* [WORK TASK]: Within the material below, transcribe exactly the lines from the one holding "Potentials or basis: VASP" through the one holding "Pressure: 1.0 GPa", keeping both ends and skipping the rest.

* [RECORDS PROVIDED]:
◆ ◆ ◆

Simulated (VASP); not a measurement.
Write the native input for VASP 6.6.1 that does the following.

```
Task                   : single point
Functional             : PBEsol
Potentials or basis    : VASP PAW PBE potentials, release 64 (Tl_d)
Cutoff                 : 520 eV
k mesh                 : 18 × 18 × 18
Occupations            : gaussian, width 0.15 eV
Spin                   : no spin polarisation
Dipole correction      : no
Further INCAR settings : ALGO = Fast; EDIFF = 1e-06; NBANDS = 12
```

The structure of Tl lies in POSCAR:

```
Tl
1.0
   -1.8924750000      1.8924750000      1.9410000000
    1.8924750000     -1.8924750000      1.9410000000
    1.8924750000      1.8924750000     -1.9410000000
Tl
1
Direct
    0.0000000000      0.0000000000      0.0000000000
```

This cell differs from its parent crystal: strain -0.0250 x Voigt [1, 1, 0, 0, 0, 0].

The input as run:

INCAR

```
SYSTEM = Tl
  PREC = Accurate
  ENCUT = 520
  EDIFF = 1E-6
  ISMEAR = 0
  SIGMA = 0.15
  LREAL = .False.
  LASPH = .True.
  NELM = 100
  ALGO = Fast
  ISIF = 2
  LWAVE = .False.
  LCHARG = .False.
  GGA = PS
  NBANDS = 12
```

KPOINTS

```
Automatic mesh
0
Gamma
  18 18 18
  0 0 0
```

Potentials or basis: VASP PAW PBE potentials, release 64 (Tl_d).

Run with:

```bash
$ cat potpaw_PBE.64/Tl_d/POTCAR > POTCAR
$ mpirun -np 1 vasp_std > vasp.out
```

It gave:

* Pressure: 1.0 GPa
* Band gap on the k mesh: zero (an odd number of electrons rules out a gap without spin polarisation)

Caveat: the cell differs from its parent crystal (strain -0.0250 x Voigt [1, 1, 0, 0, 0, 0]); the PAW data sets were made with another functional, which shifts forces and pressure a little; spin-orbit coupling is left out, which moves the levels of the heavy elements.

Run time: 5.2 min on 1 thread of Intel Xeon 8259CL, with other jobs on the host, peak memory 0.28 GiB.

◆ ◆ ◆

* [WRITTEN RESPONSE]:
Potentials or basis: VASP PAW PBE potentials, release 64 (Tl_d).

Run with:

```bash
$ cat potpaw_PBE.64/Tl_d/POTCAR > POTCAR
$ mpirun -np 1 vasp_std > vasp.out
```

It gave:

* Pressure: 1.0 GPa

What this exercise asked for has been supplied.